** MATERIAL PROVIDED **
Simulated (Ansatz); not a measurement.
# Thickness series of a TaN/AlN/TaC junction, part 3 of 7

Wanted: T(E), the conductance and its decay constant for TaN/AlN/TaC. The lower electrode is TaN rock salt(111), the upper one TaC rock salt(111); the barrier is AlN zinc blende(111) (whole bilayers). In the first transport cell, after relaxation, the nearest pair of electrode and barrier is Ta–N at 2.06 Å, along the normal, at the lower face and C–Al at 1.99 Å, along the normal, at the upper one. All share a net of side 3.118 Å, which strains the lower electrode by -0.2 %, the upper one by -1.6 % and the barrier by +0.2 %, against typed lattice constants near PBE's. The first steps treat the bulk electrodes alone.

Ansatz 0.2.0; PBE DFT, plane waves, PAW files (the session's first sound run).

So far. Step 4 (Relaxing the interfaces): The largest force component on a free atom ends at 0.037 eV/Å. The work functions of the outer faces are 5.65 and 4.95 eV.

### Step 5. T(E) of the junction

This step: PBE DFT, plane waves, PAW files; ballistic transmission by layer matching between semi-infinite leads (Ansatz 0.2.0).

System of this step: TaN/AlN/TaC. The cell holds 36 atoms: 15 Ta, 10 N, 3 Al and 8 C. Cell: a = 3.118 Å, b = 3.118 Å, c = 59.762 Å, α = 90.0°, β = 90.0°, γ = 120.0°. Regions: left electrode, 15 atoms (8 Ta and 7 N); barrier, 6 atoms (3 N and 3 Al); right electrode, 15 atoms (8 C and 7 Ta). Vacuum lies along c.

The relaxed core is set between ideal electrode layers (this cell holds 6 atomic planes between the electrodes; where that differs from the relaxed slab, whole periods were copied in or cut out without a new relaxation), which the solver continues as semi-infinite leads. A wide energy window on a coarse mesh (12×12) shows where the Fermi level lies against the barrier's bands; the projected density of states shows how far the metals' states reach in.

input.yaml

** EXERCISE **
When copying the data above, please keep exactly the lines from its first line through the line with "System of this", both ends included, and drop the rest.

** TASK SOLUTION **
Simulated (Ansatz); not a measurement.
# Thickness series of a TaN/AlN/TaC junction, part 3 of 7

Wanted: T(E), the conductance and its decay constant for TaN/AlN/TaC. The lower electrode is TaN rock salt(111), the upper one TaC rock salt(111); the barrier is AlN zinc blende(111) (whole bilayers). In the first transport cell, after relaxation, the nearest pair of electrode and barrier is Ta–N at 2.06 Å, along the normal, at the lower face and C–Al at 1.99 Å, along the normal, at the upper one. All share a net of side 3.118 Å, which strains the lower electrode by -0.2 %, the upper one by -1.6 % and the barrier by +0.2 %, against typed lattice constants near PBE's. The first steps treat the bulk electrodes alone.

Ansatz 0.2.0; PBE DFT, plane waves, PAW files (the session's first sound run).

So far. Step 4 (Relaxing the interfaces): The largest force component on a free atom ends at 0.037 eV/Å. The work functions of the outer faces are 5.65 and 4.95 eV.

### Step 5. T(E) of the junction

This step: PBE DFT, plane waves, PAW files; ballistic transmission by layer matching between semi-infinite leads (Ansatz 0.2.0).

System of this step: TaN/AlN/TaC. The cell holds 36 atoms: 15 Ta, 10 N, 3 Al and 8 C. Cell: a = 3.118 Å, b = 3.118 Å, c = 59.762 Å, α = 90.0°, β = 90.0°, γ = 120.0°. Regions: left electrode, 15 atoms (8 Ta and 7 N); barrier, 6 atoms (3 N and 3 Al); right electrode, 15 atoms (8 C and 7 Ta). Vacuum lies along c.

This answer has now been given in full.